DATASET ENTRIES >>
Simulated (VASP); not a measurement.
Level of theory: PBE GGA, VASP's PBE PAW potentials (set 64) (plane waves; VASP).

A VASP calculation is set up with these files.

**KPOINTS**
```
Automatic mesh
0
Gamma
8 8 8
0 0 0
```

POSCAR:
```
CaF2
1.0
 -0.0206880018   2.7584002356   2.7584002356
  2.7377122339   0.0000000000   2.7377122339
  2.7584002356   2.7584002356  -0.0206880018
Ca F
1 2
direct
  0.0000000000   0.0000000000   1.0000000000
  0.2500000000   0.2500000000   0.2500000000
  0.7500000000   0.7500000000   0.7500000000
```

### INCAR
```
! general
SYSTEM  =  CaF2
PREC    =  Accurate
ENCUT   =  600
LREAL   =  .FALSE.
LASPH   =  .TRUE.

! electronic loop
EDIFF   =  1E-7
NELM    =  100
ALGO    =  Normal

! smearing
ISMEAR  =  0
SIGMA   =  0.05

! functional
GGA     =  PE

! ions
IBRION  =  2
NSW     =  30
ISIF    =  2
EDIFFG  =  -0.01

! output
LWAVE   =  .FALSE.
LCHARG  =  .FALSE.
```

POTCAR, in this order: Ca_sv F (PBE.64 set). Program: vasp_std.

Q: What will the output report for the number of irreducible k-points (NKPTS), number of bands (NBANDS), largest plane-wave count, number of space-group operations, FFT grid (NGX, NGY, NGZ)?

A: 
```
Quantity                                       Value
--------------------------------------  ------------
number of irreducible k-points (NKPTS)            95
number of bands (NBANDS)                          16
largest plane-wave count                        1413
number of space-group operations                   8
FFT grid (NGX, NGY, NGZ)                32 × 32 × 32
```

EXERCISE >>
Write each entry out again. Do not change a word.

WRITTEN RESPONSE >>
Simulated (VASP); not a measurement.
Level of theory: PBE GGA, VASP's PBE PAW potentials (set 64) (plane waves; VASP).

A VASP calculation is set up with these files.

**KPOINTS**
```
Automatic mesh
0
Gamma
8 8 8
0 0 0
```

POSCAR:
```
CaF2
1.0
 -0.0206880018   2.7584002356   2.7584002356
  2.7377122339   0.0000000000   2.7377122339
  2.7584002356   2.7584002356  -0.0206880018
Ca F
1 2
direct
  0.0000000000   0.0000000000   1.0000000000
  0.2500000000   0.2500000000   0.2500000000
  0.7500000000   0.7500000000   0.7500000000
```

### INCAR
```
! general
SYSTEM  =  CaF2
PREC    =  Accurate
ENCUT   =  600
LREAL   =  .FALSE.
LASPH   =  .TRUE.

! electronic loop
EDIFF   =  1E-7
NELM    =  100
ALGO    =  Normal

! smearing
ISMEAR  =  0
SIGMA   =  0.05

! functional
GGA     =  PE

! ions
IBRION  =  2
NSW     =  30
ISIF    =  2
EDIFFG  =  -0.01

! output
LWAVE   =  .FALSE.
LCHARG  =  .FALSE.
```

POTCAR, in this order: Ca_sv F (PBE.64 set). Program: vasp_std.

Q: What will the output report for the number of irreducible k-points (NKPTS), number of bands (NBANDS), largest plane-wave count, number of space-group operations, FFT grid (NGX, NGY, NGZ)?

A: 
```
Quantity                                       Value
--------------------------------------  ------------
number of irreducible k-points (NKPTS)            95
number of bands (NBANDS)                          16
largest plane-wave count                        1413
number of space-group operations                   8
FFT grid (NGX, NGY, NGZ)                32 × 32 × 32
```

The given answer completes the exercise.